## Dataset excerpts
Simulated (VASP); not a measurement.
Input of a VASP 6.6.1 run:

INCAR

## Work item
Recopy all of the records verbatim.

## Expected answer
Simulated (VASP); not a measurement.
Input of a VASP 6.6.1 run:

INCAR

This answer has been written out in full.